- _ASSIGNED TASK_
Return verbatim all lines from the first one in the records to the line with "750 | 420 |", both ends kept.

_ _ _ _ _
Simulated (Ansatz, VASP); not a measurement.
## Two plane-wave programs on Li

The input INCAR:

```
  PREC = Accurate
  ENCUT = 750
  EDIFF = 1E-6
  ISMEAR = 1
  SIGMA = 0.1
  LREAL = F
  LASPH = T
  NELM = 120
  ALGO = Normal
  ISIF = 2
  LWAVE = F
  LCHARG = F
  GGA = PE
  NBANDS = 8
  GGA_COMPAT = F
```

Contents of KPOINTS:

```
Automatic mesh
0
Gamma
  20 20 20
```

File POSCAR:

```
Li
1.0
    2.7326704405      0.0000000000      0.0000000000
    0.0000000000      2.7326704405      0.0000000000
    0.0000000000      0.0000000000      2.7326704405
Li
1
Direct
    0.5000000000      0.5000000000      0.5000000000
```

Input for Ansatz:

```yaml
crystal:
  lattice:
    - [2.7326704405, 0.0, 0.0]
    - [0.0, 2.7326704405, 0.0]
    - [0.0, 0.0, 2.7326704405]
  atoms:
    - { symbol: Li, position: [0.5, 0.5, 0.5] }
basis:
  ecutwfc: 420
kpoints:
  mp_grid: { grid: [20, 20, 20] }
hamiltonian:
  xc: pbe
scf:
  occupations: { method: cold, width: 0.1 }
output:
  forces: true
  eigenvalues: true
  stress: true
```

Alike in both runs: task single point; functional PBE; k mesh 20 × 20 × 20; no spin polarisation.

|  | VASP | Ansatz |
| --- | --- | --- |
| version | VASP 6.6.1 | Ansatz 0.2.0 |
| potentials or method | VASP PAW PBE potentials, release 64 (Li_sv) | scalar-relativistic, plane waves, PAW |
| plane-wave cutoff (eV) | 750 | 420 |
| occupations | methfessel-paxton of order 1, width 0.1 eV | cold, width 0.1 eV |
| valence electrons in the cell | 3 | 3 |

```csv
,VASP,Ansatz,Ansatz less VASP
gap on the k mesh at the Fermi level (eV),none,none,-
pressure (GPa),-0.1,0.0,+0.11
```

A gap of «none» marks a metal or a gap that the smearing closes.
_ _ _ _ _

- _EXPECTED ANSWER_
Simulated (Ansatz, VASP); not a measurement.
## Two plane-wave programs on Li

The input INCAR:

```
  PREC = Accurate
  ENCUT = 750
  EDIFF = 1E-6
  ISMEAR = 1
  SIGMA = 0.1
  LREAL = F
  LASPH = T
  NELM = 120
  ALGO = Normal
  ISIF = 2
  LWAVE = F
  LCHARG = F
  GGA = PE
  NBANDS = 8
  GGA_COMPAT = F
```

Contents of KPOINTS:

```
Automatic mesh
0
Gamma
  20 20 20
```

File POSCAR:

```
Li
1.0
    2.7326704405      0.0000000000      0.0000000000
    0.0000000000      2.7326704405      0.0000000000
    0.0000000000      0.0000000000      2.7326704405
Li
1
Direct
    0.5000000000      0.5000000000      0.5000000000
```

Input for Ansatz:

```yaml
crystal:
  lattice:
    - [2.7326704405, 0.0, 0.0]
    - [0.0, 2.7326704405, 0.0]
    - [0.0, 0.0, 2.7326704405]
  atoms:
    - { symbol: Li, position: [0.5, 0.5, 0.5] }
basis:
  ecutwfc: 420
kpoints:
  mp_grid: { grid: [20, 20, 20] }
hamiltonian:
  xc: pbe
scf:
  occupations: { method: cold, width: 0.1 }
output:
  forces: true
  eigenvalues: true
  stress: true
```

Alike in both runs: task single point; functional PBE; k mesh 20 × 20 × 20; no spin polarisation.

|  | VASP | Ansatz |
| --- | --- | --- |
| version | VASP 6.6.1 | Ansatz 0.2.0 |
| potentials or method | VASP PAW PBE potentials, release 64 (Li_sv) | scalar-relativistic, plane waves, PAW |
| plane-wave cutoff (eV) | 750 | 420 |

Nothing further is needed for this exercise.